Work order: Return the lines of the data below exactly. Start at the first and end with the line containing "(eV) | time |".

Listed records:
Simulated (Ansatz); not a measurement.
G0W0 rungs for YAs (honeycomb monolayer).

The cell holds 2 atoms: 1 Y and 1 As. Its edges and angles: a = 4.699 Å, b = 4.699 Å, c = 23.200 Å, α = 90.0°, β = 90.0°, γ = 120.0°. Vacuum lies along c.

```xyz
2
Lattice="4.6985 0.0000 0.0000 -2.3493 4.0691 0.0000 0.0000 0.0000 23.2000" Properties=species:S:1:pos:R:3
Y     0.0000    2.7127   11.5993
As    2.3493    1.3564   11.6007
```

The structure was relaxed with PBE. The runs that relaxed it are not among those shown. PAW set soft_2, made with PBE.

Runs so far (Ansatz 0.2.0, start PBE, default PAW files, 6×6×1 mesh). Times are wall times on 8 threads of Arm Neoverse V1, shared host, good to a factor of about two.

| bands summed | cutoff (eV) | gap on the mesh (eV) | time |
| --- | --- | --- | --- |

Exercise answer:
Simulated (Ansatz); not a measurement.
G0W0 rungs for YAs (honeycomb monolayer).

The cell holds 2 atoms: 1 Y and 1 As. Its edges and angles: a = 4.699 Å, b = 4.699 Å, c = 23.200 Å, α = 90.0°, β = 90.0°, γ = 120.0°. Vacuum lies along c.

```xyz
2
Lattice="4.6985 0.0000 0.0000 -2.3493 4.0691 0.0000 0.0000 0.0000 23.2000" Properties=species:S:1:pos:R:3
Y     0.0000    2.7127   11.5993
As    2.3493    1.3564   11.6007
```

The structure was relaxed with PBE. The runs that relaxed it are not among those shown. PAW set soft_2, made with PBE.

Runs so far (Ansatz 0.2.0, start PBE, default PAW files, 6×6×1 mesh). Times are wall times on 8 threads of Arm Neoverse V1, shared host, good to a factor of about two.

| bands summed | cutoff (eV) | gap on the mesh (eV) | time |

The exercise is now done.